Work item
Starting at the first line of the data below, retype every line up to and including the one containing "VASP 6.6.1, plane".

====== Data extracts ======

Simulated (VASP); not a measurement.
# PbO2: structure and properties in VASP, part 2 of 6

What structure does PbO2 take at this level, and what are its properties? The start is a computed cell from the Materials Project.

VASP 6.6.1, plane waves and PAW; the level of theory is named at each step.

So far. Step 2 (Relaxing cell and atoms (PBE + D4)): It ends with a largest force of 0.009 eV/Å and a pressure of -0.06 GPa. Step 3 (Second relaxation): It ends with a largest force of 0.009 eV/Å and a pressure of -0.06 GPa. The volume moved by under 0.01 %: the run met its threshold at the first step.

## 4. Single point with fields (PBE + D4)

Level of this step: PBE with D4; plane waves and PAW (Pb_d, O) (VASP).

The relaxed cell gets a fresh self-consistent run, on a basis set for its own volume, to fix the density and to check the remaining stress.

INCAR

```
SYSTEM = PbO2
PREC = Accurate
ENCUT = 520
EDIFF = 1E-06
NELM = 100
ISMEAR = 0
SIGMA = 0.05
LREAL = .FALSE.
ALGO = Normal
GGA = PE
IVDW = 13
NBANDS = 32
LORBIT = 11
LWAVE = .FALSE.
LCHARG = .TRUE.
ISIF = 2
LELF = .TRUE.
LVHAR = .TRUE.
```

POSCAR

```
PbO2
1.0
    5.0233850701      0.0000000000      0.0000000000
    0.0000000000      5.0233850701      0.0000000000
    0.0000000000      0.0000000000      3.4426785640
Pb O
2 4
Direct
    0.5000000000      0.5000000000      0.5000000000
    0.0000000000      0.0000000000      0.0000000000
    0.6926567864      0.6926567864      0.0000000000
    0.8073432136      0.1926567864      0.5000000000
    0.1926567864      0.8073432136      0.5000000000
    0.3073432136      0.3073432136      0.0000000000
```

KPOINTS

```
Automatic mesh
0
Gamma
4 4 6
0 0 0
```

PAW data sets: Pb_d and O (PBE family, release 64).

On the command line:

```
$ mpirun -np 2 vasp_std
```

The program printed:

======

Exercise solution
Simulated (VASP); not a measurement.
# PbO2: structure and properties in VASP, part 2 of 6

What structure does PbO2 take at this level, and what are its properties? The start is a computed cell from the Materials Project.

VASP 6.6.1, plane waves and PAW; the level of theory is named at each step.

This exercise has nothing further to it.